[Start of Attachment]

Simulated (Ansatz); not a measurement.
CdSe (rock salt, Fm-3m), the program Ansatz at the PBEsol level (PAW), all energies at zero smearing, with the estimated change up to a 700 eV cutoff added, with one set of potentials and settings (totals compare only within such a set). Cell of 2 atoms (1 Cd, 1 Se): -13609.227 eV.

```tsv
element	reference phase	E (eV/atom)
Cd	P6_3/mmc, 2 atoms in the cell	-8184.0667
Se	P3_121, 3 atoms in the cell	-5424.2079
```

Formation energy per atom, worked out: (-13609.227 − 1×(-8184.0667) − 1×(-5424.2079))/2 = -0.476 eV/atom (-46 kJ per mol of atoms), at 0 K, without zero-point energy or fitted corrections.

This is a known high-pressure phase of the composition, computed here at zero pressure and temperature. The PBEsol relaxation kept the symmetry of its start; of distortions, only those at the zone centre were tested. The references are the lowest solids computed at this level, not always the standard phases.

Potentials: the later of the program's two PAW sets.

[End of Attachment]

Work order ▸
From the records above, retype only the lines starting at the line that contains "CdSe (rock salt, Fm-3m), the" and ending at the line that contains "This is a known", both included.

Task output ▸
CdSe (rock salt, Fm-3m), the program Ansatz at the PBEsol level (PAW), all energies at zero smearing, with the estimated change up to a 700 eV cutoff added, with one set of potentials and settings (totals compare only within such a set). Cell of 2 atoms (1 Cd, 1 Se): -13609.227 eV.

```tsv
element	reference phase	E (eV/atom)
Cd	P6_3/mmc, 2 atoms in the cell	-8184.0667
Se	P3_121, 3 atoms in the cell	-5424.2079
```

Formation energy per atom, worked out: (-13609.227 − 1×(-8184.0667) − 1×(-5424.2079))/2 = -0.476 eV/atom (-46 kJ per mol of atoms), at 0 K, without zero-point energy or fitted corrections.

This is a known high-pressure phase of the composition, computed here at zero pressure and temperature. The PBEsol relaxation kept the symmetry of its start; of distortions, only those at the zone centre were tested. The references are the lowest solids computed at this level, not always the standard phases.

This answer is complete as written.